Start of Block
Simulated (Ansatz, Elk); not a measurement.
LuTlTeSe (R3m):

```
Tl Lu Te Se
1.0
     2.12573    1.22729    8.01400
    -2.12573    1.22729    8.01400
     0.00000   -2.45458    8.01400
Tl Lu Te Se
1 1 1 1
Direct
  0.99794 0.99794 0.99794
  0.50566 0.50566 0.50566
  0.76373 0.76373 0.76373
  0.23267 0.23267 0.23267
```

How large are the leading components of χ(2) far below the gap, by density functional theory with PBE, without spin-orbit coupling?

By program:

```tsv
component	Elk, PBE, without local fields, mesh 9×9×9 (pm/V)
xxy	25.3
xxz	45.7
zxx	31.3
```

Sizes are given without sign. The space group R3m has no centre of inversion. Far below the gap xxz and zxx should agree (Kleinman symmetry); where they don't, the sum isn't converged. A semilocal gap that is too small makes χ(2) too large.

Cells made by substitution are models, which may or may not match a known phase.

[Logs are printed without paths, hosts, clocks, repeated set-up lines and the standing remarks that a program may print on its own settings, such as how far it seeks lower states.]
End of Block

■ **WORK INSTRUCTION**
For this exercise, all the data must be repeated exactly.

■ **ANSWER AREA**
Simulated (Ansatz, Elk); not a measurement.
LuTlTeSe (R3m):

```
Tl Lu Te Se
1.0
     2.12573    1.22729    8.01400
    -2.12573    1.22729    8.01400
     0.00000   -2.45458    8.01400
Tl Lu Te Se
1 1 1 1
Direct
  0.99794 0.99794 0.99794
  0.50566 0.50566 0.50566
  0.76373 0.76373 0.76373
  0.23267 0.23267 0.23267
```

How large are the leading components of χ(2) far below the gap, by density functional theory with PBE, without spin-orbit coupling?

By program:

```tsv
component	Elk, PBE, without local fields, mesh 9×9×9 (pm/V)
xxy	25.3
xxz	45.7
zxx	31.3
```

Sizes are given without sign. The space group R3m has no centre of inversion. Far below the gap xxz and zxx should agree (Kleinman symmetry); where they don't, the sum isn't converged. A semilocal gap that is too small makes χ(2) too large.

Cells made by substitution are models, which may or may not match a known phase.

[Logs are printed without paths, hosts, clocks, repeated set-up lines and the standing remarks that a program may print on its own settings, such as how far it seeks lower states.]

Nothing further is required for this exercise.